The data:
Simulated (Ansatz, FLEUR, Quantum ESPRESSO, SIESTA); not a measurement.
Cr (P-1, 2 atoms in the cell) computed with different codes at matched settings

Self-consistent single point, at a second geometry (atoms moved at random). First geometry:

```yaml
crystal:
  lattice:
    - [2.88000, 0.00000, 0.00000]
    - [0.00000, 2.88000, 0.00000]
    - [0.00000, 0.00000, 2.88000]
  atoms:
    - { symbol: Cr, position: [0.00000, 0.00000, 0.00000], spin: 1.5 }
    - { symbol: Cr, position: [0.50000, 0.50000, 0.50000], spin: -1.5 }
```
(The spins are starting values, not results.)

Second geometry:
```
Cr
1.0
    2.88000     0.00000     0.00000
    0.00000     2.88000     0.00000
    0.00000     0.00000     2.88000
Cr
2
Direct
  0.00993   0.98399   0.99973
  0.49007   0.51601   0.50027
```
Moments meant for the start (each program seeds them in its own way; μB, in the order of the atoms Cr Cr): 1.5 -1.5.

Work task:
Repeat all the material, keeping each line identical.

Exercise solution:
Simulated (Ansatz, FLEUR, Quantum ESPRESSO, SIESTA); not a measurement.
Cr (P-1, 2 atoms in the cell) computed with different codes at matched settings

Self-consistent single point, at a second geometry (atoms moved at random). First geometry:

```yaml
crystal:
  lattice:
    - [2.88000, 0.00000, 0.00000]
    - [0.00000, 2.88000, 0.00000]
    - [0.00000, 0.00000, 2.88000]
  atoms:
    - { symbol: Cr, position: [0.00000, 0.00000, 0.00000], spin: 1.5 }
    - { symbol: Cr, position: [0.50000, 0.50000, 0.50000], spin: -1.5 }
```
(The spins are starting values, not results.)

Second geometry:
```
Cr
1.0
    2.88000     0.00000     0.00000
    0.00000     2.88000     0.00000
    0.00000     0.00000     2.88000
Cr
2
Direct
  0.00993   0.98399   0.99973
  0.49007   0.51601   0.50027
```
Moments meant for the start (each program seeds them in its own way; μB, in the order of the atoms Cr Cr): 1.5 -1.5.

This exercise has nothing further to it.